=== Given information ===
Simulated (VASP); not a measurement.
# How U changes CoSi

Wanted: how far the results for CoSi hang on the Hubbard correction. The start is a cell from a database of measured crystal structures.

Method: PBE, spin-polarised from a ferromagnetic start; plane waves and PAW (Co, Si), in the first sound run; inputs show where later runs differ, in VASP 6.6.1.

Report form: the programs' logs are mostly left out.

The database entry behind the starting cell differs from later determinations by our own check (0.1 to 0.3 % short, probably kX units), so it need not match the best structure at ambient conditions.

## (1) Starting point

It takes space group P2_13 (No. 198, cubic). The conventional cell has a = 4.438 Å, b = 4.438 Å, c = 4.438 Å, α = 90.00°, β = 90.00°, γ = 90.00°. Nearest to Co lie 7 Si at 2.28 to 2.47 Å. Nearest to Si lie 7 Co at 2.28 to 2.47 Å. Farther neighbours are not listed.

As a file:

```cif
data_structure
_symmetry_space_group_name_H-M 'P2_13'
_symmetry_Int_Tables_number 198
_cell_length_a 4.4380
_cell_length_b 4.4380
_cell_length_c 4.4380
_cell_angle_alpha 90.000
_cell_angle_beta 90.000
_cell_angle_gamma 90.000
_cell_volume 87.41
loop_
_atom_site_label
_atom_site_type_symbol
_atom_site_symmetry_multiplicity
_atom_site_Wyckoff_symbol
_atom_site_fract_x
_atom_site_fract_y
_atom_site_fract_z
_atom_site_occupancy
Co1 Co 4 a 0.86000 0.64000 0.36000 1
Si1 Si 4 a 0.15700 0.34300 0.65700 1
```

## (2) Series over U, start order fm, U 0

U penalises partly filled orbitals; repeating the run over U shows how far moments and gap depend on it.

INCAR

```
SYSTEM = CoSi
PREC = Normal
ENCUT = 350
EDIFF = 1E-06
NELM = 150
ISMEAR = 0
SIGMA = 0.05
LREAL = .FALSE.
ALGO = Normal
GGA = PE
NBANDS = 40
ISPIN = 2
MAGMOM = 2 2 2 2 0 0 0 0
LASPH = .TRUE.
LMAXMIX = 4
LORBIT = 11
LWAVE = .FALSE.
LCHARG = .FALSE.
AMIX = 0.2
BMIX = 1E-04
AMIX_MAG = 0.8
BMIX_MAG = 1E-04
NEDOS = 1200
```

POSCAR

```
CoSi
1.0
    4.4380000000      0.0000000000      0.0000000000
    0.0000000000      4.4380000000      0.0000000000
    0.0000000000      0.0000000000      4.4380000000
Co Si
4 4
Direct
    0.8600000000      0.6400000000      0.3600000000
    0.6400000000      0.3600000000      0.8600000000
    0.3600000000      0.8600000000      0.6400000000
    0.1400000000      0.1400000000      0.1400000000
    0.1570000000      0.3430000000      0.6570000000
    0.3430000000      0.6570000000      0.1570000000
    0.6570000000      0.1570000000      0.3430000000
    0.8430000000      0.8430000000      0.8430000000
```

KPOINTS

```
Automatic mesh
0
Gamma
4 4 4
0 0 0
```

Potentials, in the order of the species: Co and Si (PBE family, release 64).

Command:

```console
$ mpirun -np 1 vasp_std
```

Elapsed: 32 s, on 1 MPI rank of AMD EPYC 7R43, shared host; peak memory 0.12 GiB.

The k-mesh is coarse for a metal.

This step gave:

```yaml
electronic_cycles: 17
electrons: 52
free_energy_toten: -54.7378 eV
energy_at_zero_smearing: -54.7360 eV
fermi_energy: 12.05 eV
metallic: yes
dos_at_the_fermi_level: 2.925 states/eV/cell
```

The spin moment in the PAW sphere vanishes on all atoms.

=== Task item ===
Copy out the listing above, line by line and exactly, from its first line to the line holding "Method: PBE, spin-polarised", inclusive.

=== Written answer ===
Simulated (VASP); not a measurement.
# How U changes CoSi

Wanted: how far the results for CoSi hang on the Hubbard correction. The start is a cell from a database of measured crystal structures.

Method: PBE, spin-polarised from a ferromagnetic start; plane waves and PAW (Co, Si), in the first sound run; inputs show where later runs differ, in VASP 6.6.1.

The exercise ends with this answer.